**Exercise:**
Repeat the lines of the data exactly, from the first one through the one that contains "## (4) Another rough relaxation".

Segment Open
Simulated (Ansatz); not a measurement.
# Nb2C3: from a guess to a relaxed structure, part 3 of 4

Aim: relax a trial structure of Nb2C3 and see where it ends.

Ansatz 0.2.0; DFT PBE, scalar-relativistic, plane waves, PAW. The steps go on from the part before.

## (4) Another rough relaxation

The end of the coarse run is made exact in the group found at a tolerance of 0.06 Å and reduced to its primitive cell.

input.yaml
Segment Closed

**Response box:**
Simulated (Ansatz); not a measurement.
# Nb2C3: from a guess to a relaxed structure, part 3 of 4

Aim: relax a trial structure of Nb2C3 and see where it ends.

Ansatz 0.2.0; DFT PBE, scalar-relativistic, plane waves, PAW. The steps go on from the part before.

## (4) Another rough relaxation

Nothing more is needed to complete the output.